§ ASSIGNMENT
Up to and including the line with "VASP 6.6.1, response", restate the records below word for word, beginning with their first line.

§ RECORDED DATA
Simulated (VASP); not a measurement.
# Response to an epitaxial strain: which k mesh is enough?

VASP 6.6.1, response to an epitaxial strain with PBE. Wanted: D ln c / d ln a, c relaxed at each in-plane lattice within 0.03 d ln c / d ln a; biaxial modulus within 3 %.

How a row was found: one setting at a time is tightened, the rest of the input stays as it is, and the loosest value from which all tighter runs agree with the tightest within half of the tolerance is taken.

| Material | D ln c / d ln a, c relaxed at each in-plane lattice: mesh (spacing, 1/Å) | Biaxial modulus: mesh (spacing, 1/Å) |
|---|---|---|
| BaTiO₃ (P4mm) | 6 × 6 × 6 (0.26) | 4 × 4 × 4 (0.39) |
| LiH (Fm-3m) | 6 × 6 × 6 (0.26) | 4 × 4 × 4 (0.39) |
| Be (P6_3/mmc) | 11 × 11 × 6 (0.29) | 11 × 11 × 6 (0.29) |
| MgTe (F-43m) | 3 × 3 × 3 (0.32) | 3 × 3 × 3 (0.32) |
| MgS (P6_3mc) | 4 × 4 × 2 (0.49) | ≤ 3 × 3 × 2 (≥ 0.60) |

§ ANSWER BOX
Simulated (VASP); not a measurement.
# Response to an epitaxial strain: which k mesh is enough?

VASP 6.6.1, response to an epitaxial strain with PBE. Wanted: D ln c / d ln a, c relaxed at each in-plane lattice within 0.03 d ln c / d ln a; biaxial modulus within 3 %.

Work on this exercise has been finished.